Work item
The entries that follow should be duplicated in full, without a single alteration.

Source data
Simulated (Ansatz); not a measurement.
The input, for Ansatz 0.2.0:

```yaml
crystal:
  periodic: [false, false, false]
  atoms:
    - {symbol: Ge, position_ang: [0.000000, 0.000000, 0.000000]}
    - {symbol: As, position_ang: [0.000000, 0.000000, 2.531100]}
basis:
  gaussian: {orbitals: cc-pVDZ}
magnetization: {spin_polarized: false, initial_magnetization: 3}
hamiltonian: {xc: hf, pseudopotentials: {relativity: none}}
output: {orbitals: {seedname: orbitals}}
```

Exercise answer
Simulated (Ansatz); not a measurement.
The input, for Ansatz 0.2.0:

```yaml
crystal:
  periodic: [false, false, false]
  atoms:
    - {symbol: Ge, position_ang: [0.000000, 0.000000, 0.000000]}
    - {symbol: As, position_ang: [0.000000, 0.000000, 2.531100]}
basis:
  gaussian: {orbitals: cc-pVDZ}
magnetization: {spin_polarized: false, initial_magnetization: 3}
hamiltonian: {xc: hf, pseudopotentials: {relativity: none}}
output: {orbitals: {seedname: orbitals}}
```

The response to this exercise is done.